**WORK REQUEST**:
Your task is to set down the records below again, exactly.

- - -
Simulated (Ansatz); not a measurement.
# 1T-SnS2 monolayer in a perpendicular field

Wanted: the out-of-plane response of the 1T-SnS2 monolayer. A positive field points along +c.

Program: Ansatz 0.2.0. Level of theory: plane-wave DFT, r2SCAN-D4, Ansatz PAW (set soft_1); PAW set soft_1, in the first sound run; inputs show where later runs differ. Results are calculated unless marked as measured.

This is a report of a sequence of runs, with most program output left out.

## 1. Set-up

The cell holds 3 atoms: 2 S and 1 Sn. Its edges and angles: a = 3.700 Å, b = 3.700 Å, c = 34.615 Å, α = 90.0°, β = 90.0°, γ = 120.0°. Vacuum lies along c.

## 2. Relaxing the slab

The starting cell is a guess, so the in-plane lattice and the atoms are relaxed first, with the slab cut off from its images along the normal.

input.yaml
- - -

**ANSWER AREA**:
Simulated (Ansatz); not a measurement.
# 1T-SnS2 monolayer in a perpendicular field

Wanted: the out-of-plane response of the 1T-SnS2 monolayer. A positive field points along +c.

Program: Ansatz 0.2.0. Level of theory: plane-wave DFT, r2SCAN-D4, Ansatz PAW (set soft_1); PAW set soft_1, in the first sound run; inputs show where later runs differ. Results are calculated unless marked as measured.

This is a report of a sequence of runs, with most program output left out.

## 1. Set-up

The cell holds 3 atoms: 2 S and 1 Sn. Its edges and angles: a = 3.700 Å, b = 3.700 Å, c = 34.615 Å, α = 90.0°, β = 90.0°, γ = 120.0°. Vacuum lies along c.

## 2. Relaxing the slab

The starting cell is a guess, so the in-plane lattice and the atoms are relaxed first, with the slab cut off from its images along the normal.

input.yaml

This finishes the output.